WORK ORDER =>
Begin at the line containing "100.0 | 100.0 |" in the entries below and end at the line containing "97.7 | 84.6 |"; transcribe that range exactly and nothing outside it.

*** PROVIDED DATA ***

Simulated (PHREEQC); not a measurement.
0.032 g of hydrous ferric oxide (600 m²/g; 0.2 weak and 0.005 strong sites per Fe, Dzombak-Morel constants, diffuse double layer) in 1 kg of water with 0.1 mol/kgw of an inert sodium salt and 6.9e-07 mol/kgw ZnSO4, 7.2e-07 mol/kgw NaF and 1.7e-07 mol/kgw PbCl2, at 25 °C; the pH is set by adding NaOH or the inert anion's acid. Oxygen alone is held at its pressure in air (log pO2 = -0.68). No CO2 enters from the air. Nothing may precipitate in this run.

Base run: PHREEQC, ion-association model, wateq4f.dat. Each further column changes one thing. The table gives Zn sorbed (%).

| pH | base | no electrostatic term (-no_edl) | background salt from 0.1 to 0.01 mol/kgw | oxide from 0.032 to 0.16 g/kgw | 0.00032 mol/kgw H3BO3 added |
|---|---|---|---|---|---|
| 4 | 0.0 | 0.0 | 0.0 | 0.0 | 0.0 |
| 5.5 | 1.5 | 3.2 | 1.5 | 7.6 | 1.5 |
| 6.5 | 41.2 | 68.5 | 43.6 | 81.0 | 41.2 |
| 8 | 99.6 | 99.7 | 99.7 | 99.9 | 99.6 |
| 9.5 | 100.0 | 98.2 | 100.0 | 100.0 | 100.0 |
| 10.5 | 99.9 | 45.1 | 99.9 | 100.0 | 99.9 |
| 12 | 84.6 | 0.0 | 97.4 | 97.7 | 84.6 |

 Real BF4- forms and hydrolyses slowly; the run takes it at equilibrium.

*** End of PROVIDED DATA ***

EXERCISE RESPONSE =>
| 9.5 | 100.0 | 98.2 | 100.0 | 100.0 | 100.0 |
| 10.5 | 99.9 | 45.1 | 99.9 | 100.0 | 99.9 |
| 12 | 84.6 | 0.0 | 97.4 | 97.7 | 84.6 |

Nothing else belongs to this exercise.